> _WORK ORDER_: Without skipping a line, reproduce the entries exactly.

> _MATERIAL PROVIDED_:
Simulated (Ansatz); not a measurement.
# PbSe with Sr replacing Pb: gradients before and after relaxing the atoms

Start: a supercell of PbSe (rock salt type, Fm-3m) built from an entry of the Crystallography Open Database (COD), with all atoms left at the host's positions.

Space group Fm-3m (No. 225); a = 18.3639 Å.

> _TASK OUTPUT_:
Simulated (Ansatz); not a measurement.
# PbSe with Sr replacing Pb: gradients before and after relaxing the atoms

Start: a supercell of PbSe (rock salt type, Fm-3m) built from an entry of the Crystallography Open Database (COD), with all atoms left at the host's positions.

Space group Fm-3m (No. 225); a = 18.3639 Å.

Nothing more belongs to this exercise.